<<<<

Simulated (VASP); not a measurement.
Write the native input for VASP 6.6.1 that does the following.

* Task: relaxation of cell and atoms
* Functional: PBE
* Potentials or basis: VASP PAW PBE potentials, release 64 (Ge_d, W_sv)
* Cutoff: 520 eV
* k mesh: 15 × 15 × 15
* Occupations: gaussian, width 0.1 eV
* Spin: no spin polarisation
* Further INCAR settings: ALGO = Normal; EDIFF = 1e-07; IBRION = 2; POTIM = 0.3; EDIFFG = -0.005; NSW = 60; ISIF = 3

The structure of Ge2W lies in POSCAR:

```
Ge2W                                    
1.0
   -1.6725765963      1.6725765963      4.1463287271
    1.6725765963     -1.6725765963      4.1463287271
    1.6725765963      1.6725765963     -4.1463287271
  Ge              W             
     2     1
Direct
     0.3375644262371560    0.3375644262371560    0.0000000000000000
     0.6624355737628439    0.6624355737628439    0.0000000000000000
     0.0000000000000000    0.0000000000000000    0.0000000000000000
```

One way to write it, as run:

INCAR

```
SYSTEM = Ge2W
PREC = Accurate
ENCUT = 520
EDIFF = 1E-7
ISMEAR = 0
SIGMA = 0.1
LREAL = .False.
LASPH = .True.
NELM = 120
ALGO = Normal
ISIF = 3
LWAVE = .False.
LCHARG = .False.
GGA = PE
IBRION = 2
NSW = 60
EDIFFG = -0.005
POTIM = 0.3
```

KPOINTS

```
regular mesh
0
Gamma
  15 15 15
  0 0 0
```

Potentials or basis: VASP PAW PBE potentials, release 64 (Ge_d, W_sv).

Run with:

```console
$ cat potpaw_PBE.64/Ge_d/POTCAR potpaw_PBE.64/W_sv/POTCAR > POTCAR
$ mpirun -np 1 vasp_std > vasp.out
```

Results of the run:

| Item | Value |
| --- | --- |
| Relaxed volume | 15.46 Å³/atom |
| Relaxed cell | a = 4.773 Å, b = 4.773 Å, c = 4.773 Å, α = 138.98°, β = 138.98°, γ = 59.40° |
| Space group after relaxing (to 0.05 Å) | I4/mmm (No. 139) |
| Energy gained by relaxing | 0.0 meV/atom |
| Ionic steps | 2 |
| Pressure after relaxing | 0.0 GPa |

>>>>

■ **Assignment**
Starting at the first line of the data above, please restate word for word every line up to and including the one that holds "Cutoff: 520 eV", and add nothing else.

■ **Your solution**
Simulated (VASP); not a measurement.
Write the native input for VASP 6.6.1 that does the following.

* Task: relaxation of cell and atoms
* Functional: PBE
* Potentials or basis: VASP PAW PBE potentials, release 64 (Ge_d, W_sv)
* Cutoff: 520 eV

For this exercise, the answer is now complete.